GIVEN INFORMATION:
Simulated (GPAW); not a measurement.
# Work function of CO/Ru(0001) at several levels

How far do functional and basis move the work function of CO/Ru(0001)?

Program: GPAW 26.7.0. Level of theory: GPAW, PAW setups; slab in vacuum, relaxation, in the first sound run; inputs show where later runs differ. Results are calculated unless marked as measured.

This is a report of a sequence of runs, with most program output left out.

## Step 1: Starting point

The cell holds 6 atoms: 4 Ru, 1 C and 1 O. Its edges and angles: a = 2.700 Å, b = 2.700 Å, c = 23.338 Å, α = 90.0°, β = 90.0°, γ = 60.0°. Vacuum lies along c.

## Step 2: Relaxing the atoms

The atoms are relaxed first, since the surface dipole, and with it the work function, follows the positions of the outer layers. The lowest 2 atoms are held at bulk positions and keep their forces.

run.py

WORK INSTRUCTION: Write back every line of the material exactly as it was provided.

WRITTEN SOLUTION:
Simulated (GPAW); not a measurement.
# Work function of CO/Ru(0001) at several levels

How far do functional and basis move the work function of CO/Ru(0001)?

Program: GPAW 26.7.0. Level of theory: GPAW, PAW setups; slab in vacuum, relaxation, in the first sound run; inputs show where later runs differ. Results are calculated unless marked as measured.

This is a report of a sequence of runs, with most program output left out.

## Step 1: Starting point

The cell holds 6 atoms: 4 Ru, 1 C and 1 O. Its edges and angles: a = 2.700 Å, b = 2.700 Å, c = 23.338 Å, α = 90.0°, β = 90.0°, γ = 60.0°. Vacuum lies along c.

## Step 2: Relaxing the atoms

The atoms are relaxed first, since the surface dipole, and with it the work function, follows the positions of the outer layers. The lowest 2 atoms are held at bulk positions and keep their forces.

run.py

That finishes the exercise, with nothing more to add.